▶ [Activity] Print exactly those lines that run from the beginning of the data to the line bearing "## Step 2: Dielectric", inclusive.

▶ [Extracted material]
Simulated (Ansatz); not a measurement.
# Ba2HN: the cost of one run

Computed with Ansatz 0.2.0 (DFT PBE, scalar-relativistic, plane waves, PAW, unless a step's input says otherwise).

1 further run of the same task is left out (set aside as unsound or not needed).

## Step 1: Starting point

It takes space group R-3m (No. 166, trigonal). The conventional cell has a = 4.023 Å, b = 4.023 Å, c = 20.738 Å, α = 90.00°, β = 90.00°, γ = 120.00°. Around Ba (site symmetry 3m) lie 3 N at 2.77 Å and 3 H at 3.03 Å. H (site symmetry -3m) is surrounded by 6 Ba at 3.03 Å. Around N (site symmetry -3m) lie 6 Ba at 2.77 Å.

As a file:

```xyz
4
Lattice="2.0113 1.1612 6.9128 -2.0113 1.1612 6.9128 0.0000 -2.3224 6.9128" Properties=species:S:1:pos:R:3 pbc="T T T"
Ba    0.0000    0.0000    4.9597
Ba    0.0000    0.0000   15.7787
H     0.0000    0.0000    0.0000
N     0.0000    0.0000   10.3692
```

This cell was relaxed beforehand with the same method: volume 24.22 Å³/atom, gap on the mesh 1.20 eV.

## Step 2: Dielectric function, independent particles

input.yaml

▶ [Problem solution]
Simulated (Ansatz); not a measurement.
# Ba2HN: the cost of one run

Computed with Ansatz 0.2.0 (DFT PBE, scalar-relativistic, plane waves, PAW, unless a step's input says otherwise).

1 further run of the same task is left out (set aside as unsound or not needed).

## Step 1: Starting point

It takes space group R-3m (No. 166, trigonal). The conventional cell has a = 4.023 Å, b = 4.023 Å, c = 20.738 Å, α = 90.00°, β = 90.00°, γ = 120.00°. Around Ba (site symmetry 3m) lie 3 N at 2.77 Å and 3 H at 3.03 Å. H (site symmetry -3m) is surrounded by 6 Ba at 3.03 Å. Around N (site symmetry -3m) lie 6 Ba at 2.77 Å.

As a file:

```xyz
4
Lattice="2.0113 1.1612 6.9128 -2.0113 1.1612 6.9128 0.0000 -2.3224 6.9128" Properties=species:S:1:pos:R:3 pbc="T T T"
Ba    0.0000    0.0000    4.9597
Ba    0.0000    0.0000   15.7787
H     0.0000    0.0000    0.0000
N     0.0000    0.0000   10.3692
```

This cell was relaxed beforehand with the same method: volume 24.22 Å³/atom, gap on the mesh 1.20 eV.

## Step 2: Dielectric function, independent particles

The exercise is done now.